• **Work order**: Repeat the listing beneath this line exactly, keeping every character.

━━━━

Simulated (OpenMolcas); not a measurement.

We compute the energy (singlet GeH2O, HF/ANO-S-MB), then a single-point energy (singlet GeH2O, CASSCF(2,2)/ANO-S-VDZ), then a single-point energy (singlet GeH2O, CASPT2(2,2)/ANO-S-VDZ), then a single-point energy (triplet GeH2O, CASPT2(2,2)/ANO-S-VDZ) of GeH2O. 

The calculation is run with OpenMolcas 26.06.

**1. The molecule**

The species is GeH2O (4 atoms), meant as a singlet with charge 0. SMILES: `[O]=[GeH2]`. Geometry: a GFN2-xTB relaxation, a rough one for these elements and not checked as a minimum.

━━━━

• **Task answer**:
Simulated (OpenMolcas); not a measurement.

We compute the energy (singlet GeH2O, HF/ANO-S-MB), then a single-point energy (singlet GeH2O, CASSCF(2,2)/ANO-S-VDZ), then a single-point energy (singlet GeH2O, CASPT2(2,2)/ANO-S-VDZ), then a single-point energy (triplet GeH2O, CASPT2(2,2)/ANO-S-VDZ) of GeH2O. 

The calculation is run with OpenMolcas 26.06.

**1. The molecule**

The species is GeH2O (4 atoms), meant as a singlet with charge 0. SMILES: `[O]=[GeH2]`. Geometry: a GFN2-xTB relaxation, a rough one for these elements and not checked as a minimum.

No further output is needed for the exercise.